Reproduce exactly the lines of the material beneath, from the line that contains "Ansatz 0.2.0; Kohn-Sham" to the line that contains "run shows (continued)**", both included, and no other lines.

*** Opening of Study material ***
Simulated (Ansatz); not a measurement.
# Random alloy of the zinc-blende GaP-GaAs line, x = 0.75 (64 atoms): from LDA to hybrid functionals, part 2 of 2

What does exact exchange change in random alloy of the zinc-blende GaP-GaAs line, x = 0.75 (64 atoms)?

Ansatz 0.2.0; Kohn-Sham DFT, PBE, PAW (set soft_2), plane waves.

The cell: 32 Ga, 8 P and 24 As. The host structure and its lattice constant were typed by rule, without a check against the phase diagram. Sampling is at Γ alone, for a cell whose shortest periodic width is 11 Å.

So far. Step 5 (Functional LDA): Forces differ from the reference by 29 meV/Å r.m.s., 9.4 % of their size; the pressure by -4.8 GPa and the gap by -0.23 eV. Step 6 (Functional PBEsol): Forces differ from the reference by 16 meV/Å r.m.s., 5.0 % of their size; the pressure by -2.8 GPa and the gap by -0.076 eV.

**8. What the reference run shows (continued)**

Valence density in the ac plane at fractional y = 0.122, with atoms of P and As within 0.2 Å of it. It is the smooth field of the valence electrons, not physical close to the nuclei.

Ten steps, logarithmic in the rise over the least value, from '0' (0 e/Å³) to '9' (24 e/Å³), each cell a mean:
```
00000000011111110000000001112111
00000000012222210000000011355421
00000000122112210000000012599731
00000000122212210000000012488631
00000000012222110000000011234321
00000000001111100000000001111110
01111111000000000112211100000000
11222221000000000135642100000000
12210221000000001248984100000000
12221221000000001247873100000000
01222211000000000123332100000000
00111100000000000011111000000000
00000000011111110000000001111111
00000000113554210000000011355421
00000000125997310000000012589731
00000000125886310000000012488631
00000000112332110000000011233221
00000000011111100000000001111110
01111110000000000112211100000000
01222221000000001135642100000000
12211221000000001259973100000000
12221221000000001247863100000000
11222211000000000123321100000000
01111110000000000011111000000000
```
*** Close of Study material ***

* Response box *
Ansatz 0.2.0; Kohn-Sham DFT, PBE, PAW (set soft_2), plane waves.

The cell: 32 Ga, 8 P and 24 As. The host structure and its lattice constant were typed by rule, without a check against the phase diagram. Sampling is at Γ alone, for a cell whose shortest periodic width is 11 Å.

So far. Step 5 (Functional LDA): Forces differ from the reference by 29 meV/Å r.m.s., 9.4 % of their size; the pressure by -4.8 GPa and the gap by -0.23 eV. Step 6 (Functional PBEsol): Forces differ from the reference by 16 meV/Å r.m.s., 5.0 % of their size; the pressure by -2.8 GPa and the gap by -0.076 eV.

**8. What the reference run shows (continued)**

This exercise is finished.